BRIEF - Quote the listing below word for word, stopping after the line that contains "This is the PBEsol-relaxed structure.".

RECORDS SUPPLIED -
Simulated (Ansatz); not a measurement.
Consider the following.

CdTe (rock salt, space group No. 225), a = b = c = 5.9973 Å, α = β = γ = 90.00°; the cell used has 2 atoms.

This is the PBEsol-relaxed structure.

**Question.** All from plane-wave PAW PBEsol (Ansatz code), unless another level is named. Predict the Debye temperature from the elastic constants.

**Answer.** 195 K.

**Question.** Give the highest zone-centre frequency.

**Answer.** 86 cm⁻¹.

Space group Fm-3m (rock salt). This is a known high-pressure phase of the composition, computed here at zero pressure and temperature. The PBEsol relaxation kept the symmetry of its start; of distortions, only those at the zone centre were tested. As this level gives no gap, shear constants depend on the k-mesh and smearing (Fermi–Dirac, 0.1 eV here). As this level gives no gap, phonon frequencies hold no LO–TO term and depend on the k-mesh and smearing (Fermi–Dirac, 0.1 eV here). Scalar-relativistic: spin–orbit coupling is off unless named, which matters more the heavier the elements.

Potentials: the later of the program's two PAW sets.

REPLY -
Simulated (Ansatz); not a measurement.
Consider the following.

CdTe (rock salt, space group No. 225), a = b = c = 5.9973 Å, α = β = γ = 90.00°; the cell used has 2 atoms.

This is the PBEsol-relaxed structure.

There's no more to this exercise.